*DATA:*
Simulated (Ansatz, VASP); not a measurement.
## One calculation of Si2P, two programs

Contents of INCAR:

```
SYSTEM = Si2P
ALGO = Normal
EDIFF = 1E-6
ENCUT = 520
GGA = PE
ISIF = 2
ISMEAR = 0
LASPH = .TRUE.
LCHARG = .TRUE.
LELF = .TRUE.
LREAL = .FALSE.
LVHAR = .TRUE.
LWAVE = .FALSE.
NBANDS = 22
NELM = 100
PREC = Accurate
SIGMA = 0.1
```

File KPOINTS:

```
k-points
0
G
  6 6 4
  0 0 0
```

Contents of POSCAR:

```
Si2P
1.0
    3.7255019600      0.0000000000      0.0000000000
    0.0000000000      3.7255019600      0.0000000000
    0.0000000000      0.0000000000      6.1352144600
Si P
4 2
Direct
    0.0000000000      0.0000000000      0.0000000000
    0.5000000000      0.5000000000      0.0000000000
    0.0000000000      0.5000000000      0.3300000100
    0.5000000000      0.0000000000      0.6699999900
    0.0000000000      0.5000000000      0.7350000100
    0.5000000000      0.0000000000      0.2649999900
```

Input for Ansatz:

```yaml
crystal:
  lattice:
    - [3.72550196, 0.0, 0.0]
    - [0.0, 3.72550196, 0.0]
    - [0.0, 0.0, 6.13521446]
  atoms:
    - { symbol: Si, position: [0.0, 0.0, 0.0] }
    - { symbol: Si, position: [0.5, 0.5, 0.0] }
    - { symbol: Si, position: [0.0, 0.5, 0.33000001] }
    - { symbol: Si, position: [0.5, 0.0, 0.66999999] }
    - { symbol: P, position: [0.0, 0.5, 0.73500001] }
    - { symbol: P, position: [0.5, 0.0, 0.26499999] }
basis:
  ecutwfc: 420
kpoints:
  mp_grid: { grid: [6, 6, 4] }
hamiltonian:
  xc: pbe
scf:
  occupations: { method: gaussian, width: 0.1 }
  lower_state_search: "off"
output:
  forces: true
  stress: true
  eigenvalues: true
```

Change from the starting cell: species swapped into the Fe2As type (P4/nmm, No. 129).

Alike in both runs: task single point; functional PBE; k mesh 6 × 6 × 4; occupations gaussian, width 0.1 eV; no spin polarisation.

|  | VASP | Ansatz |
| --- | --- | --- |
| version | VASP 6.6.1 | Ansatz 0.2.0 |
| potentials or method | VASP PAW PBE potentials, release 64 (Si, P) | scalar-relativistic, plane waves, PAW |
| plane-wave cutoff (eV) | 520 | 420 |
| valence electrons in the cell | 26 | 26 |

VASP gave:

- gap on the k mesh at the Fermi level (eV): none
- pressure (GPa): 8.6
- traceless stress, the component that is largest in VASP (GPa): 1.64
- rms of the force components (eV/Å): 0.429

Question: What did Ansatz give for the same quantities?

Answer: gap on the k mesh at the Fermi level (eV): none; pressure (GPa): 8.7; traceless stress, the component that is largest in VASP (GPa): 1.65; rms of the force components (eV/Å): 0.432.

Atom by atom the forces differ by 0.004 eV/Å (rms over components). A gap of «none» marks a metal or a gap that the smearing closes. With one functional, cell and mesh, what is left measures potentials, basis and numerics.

*ASSIGNMENT:* Quote in full each line from the top of the records above through the line with "Change from the"; stop after that line.

*RESPONSE BOX:*
Simulated (Ansatz, VASP); not a measurement.
## One calculation of Si2P, two programs

Contents of INCAR:

```
SYSTEM = Si2P
ALGO = Normal
EDIFF = 1E-6
ENCUT = 520
GGA = PE
ISIF = 2
ISMEAR = 0
LASPH = .TRUE.
LCHARG = .TRUE.
LELF = .TRUE.
LREAL = .FALSE.
LVHAR = .TRUE.
LWAVE = .FALSE.
NBANDS = 22
NELM = 100
PREC = Accurate
SIGMA = 0.1
```

File KPOINTS:

```
k-points
0
G
  6 6 4
  0 0 0
```

Contents of POSCAR:

```
Si2P
1.0
    3.7255019600      0.0000000000      0.0000000000
    0.0000000000      3.7255019600      0.0000000000
    0.0000000000      0.0000000000      6.1352144600
Si P
4 2
Direct
    0.0000000000      0.0000000000      0.0000000000
    0.5000000000      0.5000000000      0.0000000000
    0.0000000000      0.5000000000      0.3300000100
    0.5000000000      0.0000000000      0.6699999900
    0.0000000000      0.5000000000      0.7350000100
    0.5000000000      0.0000000000      0.2649999900
```

Input for Ansatz:

```yaml
crystal:
  lattice:
    - [3.72550196, 0.0, 0.0]
    - [0.0, 3.72550196, 0.0]
    - [0.0, 0.0, 6.13521446]
  atoms:
    - { symbol: Si, position: [0.0, 0.0, 0.0] }
    - { symbol: Si, position: [0.5, 0.5, 0.0] }
    - { symbol: Si, position: [0.0, 0.5, 0.33000001] }
    - { symbol: Si, position: [0.5, 0.0, 0.66999999] }
    - { symbol: P, position: [0.0, 0.5, 0.73500001] }
    - { symbol: P, position: [0.5, 0.0, 0.26499999] }
basis:
  ecutwfc: 420
kpoints:
  mp_grid: { grid: [6, 6, 4] }
hamiltonian:
  xc: pbe
scf:
  occupations: { method: gaussian, width: 0.1 }
  lower_state_search: "off"
output:
  forces: true
  stress: true
  eigenvalues: true
```

Change from the starting cell: species swapped into the Fe2As type (P4/nmm, No. 129).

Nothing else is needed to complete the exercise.